* **Data provided**
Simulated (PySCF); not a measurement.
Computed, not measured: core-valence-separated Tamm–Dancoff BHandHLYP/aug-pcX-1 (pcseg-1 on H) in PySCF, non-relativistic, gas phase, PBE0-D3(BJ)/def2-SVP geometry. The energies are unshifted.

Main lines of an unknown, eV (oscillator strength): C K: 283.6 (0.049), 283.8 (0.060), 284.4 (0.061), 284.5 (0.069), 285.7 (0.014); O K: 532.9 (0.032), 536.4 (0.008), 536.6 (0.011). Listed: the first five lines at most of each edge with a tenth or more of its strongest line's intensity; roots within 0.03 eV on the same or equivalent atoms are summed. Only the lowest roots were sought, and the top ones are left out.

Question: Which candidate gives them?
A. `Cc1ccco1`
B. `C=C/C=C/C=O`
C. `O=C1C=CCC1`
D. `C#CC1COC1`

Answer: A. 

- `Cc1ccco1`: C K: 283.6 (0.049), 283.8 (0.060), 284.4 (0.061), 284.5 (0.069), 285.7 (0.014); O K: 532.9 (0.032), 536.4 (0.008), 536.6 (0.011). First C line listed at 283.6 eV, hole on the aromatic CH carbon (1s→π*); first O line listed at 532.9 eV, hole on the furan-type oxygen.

* **Work order**
Please output the full listing one more time, exactly.

* **Exercise answer**
Simulated (PySCF); not a measurement.
Computed, not measured: core-valence-separated Tamm–Dancoff BHandHLYP/aug-pcX-1 (pcseg-1 on H) in PySCF, non-relativistic, gas phase, PBE0-D3(BJ)/def2-SVP geometry. The energies are unshifted.

Main lines of an unknown, eV (oscillator strength): C K: 283.6 (0.049), 283.8 (0.060), 284.4 (0.061), 284.5 (0.069), 285.7 (0.014); O K: 532.9 (0.032), 536.4 (0.008), 536.6 (0.011). Listed: the first five lines at most of each edge with a tenth or more of its strongest line's intensity; roots within 0.03 eV on the same or equivalent atoms are summed. Only the lowest roots were sought, and the top ones are left out.

Question: Which candidate gives them?
A. `Cc1ccco1`
B. `C=C/C=C/C=O`
C. `O=C1C=CCC1`
D. `C#CC1COC1`

Answer: A. 

- `Cc1ccco1`: C K: 283.6 (0.049), 283.8 (0.060), 284.4 (0.061), 284.5 (0.069), 285.7 (0.014); O K: 532.9 (0.032), 536.4 (0.008), 536.6 (0.011). First C line listed at 283.6 eV, hole on the aromatic CH carbon (1s→π*); first O line listed at 532.9 eV, hole on the furan-type oxygen.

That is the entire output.